Would you output all the data exactly as it stands?

RECORD EXCERPTS =>
********

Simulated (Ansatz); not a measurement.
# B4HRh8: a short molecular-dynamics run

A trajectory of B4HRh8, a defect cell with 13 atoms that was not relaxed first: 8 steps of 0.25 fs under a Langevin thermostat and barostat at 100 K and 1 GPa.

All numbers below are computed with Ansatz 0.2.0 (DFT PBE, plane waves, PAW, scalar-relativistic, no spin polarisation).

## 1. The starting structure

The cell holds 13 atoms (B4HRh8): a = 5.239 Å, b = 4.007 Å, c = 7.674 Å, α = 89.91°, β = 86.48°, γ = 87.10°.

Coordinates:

********

RESPONSE BOX =>
Simulated (Ansatz); not a measurement.
# B4HRh8: a short molecular-dynamics run

A trajectory of B4HRh8, a defect cell with 13 atoms that was not relaxed first: 8 steps of 0.25 fs under a Langevin thermostat and barostat at 100 K and 1 GPa.

All numbers below are computed with Ansatz 0.2.0 (DFT PBE, plane waves, PAW, scalar-relativistic, no spin polarisation).

## 1. The starting structure

The cell holds 13 atoms (B4HRh8): a = 5.239 Å, b = 4.007 Å, c = 7.674 Å, α = 89.91°, β = 86.48°, γ = 87.10°.

Coordinates:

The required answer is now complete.